| SOURCE DATA |
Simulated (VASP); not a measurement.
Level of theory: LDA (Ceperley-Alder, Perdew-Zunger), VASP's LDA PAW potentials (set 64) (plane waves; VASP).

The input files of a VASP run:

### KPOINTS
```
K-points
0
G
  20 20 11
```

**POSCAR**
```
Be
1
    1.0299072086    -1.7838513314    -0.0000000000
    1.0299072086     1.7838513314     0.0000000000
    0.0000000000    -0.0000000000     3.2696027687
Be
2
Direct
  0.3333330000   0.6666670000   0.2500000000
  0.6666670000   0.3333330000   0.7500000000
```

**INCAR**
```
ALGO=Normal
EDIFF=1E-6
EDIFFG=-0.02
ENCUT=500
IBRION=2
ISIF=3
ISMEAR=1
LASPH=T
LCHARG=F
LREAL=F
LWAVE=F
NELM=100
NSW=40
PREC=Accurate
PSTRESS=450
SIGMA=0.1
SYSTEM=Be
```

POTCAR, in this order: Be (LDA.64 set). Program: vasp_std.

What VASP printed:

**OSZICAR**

| WORK ITEM |
The reply should consist of the full listing, copied exactly.

| WRITTEN SOLUTION |
Simulated (VASP); not a measurement.
Level of theory: LDA (Ceperley-Alder, Perdew-Zunger), VASP's LDA PAW potentials (set 64) (plane waves; VASP).

The input files of a VASP run:

### KPOINTS
```
K-points
0
G
  20 20 11
```

**POSCAR**
```
Be
1
    1.0299072086    -1.7838513314    -0.0000000000
    1.0299072086     1.7838513314     0.0000000000
    0.0000000000    -0.0000000000     3.2696027687
Be
2
Direct
  0.3333330000   0.6666670000   0.2500000000
  0.6666670000   0.3333330000   0.7500000000
```

**INCAR**
```
ALGO=Normal
EDIFF=1E-6
EDIFFG=-0.02
ENCUT=500
IBRION=2
ISIF=3
ISMEAR=1
LASPH=T
LCHARG=F
LREAL=F
LWAVE=F
NELM=100
NSW=40
PREC=Accurate
PSTRESS=450
SIGMA=0.1
SYSTEM=Be
```

POTCAR, in this order: Be (LDA.64 set). Program: vasp_std.

What VASP printed:

**OSZICAR**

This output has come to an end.